### Work item
Copy exactly, please, the lines of the data from its start through the line containing "Alike in both".

### Given information
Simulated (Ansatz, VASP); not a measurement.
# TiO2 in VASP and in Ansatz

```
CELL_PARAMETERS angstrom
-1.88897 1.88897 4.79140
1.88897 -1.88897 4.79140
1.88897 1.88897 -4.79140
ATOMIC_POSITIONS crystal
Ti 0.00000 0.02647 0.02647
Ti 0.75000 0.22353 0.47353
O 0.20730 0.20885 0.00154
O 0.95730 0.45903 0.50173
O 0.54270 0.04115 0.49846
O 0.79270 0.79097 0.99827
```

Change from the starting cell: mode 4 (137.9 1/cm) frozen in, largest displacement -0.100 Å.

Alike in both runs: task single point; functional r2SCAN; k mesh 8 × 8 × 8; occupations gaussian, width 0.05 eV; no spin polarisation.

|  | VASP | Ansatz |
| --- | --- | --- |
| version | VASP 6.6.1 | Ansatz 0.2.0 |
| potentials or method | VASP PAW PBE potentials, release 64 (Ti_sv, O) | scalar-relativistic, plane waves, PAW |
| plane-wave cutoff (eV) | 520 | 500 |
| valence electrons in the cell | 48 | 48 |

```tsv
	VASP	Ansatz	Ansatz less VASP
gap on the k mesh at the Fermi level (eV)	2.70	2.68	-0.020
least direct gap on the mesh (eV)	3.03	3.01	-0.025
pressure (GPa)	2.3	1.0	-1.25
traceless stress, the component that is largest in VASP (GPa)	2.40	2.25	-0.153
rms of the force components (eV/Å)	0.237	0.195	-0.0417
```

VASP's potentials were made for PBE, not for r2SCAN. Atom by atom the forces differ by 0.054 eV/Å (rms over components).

### Response
Simulated (Ansatz, VASP); not a measurement.
# TiO2 in VASP and in Ansatz

```
CELL_PARAMETERS angstrom
-1.88897 1.88897 4.79140
1.88897 -1.88897 4.79140
1.88897 1.88897 -4.79140
ATOMIC_POSITIONS crystal
Ti 0.00000 0.02647 0.02647
Ti 0.75000 0.22353 0.47353
O 0.20730 0.20885 0.00154
O 0.95730 0.45903 0.50173
O 0.54270 0.04115 0.49846
O 0.79270 0.79097 0.99827
```

Change from the starting cell: mode 4 (137.9 1/cm) frozen in, largest displacement -0.100 Å.

Alike in both runs: task single point; functional r2SCAN; k mesh 8 × 8 × 8; occupations gaussian, width 0.05 eV; no spin polarisation.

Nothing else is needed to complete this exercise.